(INFORMATION PROVIDED):
##############################
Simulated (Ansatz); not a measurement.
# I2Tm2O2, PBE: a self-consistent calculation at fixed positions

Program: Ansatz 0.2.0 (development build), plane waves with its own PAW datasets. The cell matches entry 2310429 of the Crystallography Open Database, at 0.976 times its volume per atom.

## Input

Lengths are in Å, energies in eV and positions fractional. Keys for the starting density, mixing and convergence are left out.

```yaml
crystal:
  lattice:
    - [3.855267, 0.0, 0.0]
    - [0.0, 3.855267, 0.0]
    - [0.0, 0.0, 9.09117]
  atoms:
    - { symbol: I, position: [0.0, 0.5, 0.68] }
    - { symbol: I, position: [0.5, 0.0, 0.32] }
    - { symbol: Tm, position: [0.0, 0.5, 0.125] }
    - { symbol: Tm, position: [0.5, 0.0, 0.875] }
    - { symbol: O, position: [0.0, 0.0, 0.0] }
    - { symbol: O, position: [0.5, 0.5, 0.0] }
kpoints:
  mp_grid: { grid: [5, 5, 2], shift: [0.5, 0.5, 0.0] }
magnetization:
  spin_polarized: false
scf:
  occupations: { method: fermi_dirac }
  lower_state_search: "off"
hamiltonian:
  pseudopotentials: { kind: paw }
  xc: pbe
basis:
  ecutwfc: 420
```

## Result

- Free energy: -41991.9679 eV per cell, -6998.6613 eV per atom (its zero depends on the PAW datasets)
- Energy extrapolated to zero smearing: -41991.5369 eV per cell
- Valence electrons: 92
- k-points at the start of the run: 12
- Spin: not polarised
##############################

(WORK INSTRUCTION):
The lines above, from the first through the one containing "# I2Tm2O2, PBE: a", must be restated word for word, with nothing added.

(TASK RESPONSE):
Simulated (Ansatz); not a measurement.
# I2Tm2O2, PBE: a self-consistent calculation at fixed positions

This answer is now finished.